Work request: Down to the last line, print the material below verbatim.

'''

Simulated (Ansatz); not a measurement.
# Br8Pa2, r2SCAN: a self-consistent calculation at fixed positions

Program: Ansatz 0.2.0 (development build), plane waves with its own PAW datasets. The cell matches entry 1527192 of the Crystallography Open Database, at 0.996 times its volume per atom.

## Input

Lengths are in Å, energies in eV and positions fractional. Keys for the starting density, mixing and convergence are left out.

'''

Task solution:
Simulated (Ansatz); not a measurement.
# Br8Pa2, r2SCAN: a self-consistent calculation at fixed positions

Program: Ansatz 0.2.0 (development build), plane waves with its own PAW datasets. The cell matches entry 1527192 of the Crystallography Open Database, at 0.996 times its volume per atom.

## Input

Lengths are in Å, energies in eV and positions fractional. Keys for the starting density, mixing and convergence are left out.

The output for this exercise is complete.